▶ **Data supplied**:
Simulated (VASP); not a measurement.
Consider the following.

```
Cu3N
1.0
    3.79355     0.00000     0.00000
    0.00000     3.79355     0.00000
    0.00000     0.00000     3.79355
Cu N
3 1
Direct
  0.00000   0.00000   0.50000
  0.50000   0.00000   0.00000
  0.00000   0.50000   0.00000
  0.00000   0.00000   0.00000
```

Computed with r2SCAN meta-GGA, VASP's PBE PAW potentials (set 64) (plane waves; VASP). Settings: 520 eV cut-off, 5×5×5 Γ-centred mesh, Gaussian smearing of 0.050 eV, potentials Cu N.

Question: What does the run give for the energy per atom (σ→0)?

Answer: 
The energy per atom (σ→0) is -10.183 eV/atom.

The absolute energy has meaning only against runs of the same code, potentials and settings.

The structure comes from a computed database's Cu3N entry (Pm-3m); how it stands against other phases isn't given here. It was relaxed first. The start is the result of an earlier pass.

▶ **Assignment**: Could you set down, word for word, only the lines above from the line with "Question: What does" to the line with "The absolute energy", including both?

▶ **Written answer**:
Question: What does the run give for the energy per atom (σ→0)?

Answer: 
The energy per atom (σ→0) is -10.183 eV/atom.

The absolute energy has meaning only against runs of the same code, potentials and settings.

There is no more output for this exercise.